════

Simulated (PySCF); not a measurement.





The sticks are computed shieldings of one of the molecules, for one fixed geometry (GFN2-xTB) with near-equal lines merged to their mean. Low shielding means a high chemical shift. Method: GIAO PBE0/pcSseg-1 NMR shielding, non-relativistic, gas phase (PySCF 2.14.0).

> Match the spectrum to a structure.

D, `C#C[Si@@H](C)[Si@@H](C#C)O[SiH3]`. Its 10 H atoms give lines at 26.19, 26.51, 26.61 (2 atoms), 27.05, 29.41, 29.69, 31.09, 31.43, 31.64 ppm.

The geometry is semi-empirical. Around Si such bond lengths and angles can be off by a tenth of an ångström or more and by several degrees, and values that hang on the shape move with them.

════

The material above should be retyped in full, exactly as given.

§ **WRITTEN ANSWER**:
Simulated (PySCF); not a measurement.





The sticks are computed shieldings of one of the molecules, for one fixed geometry (GFN2-xTB) with near-equal lines merged to their mean. Low shielding means a high chemical shift. Method: GIAO PBE0/pcSseg-1 NMR shielding, non-relativistic, gas phase (PySCF 2.14.0).

> Match the spectrum to a structure.

D, `C#C[Si@@H](C)[Si@@H](C#C)O[SiH3]`. Its 10 H atoms give lines at 26.19, 26.51, 26.61 (2 atoms), 27.05, 29.41, 29.69, 31.09, 31.43, 31.64 ppm.

The geometry is semi-empirical. Around Si such bond lengths and angles can be off by a tenth of an ångström or more and by several degrees, and values that hang on the shape move with them.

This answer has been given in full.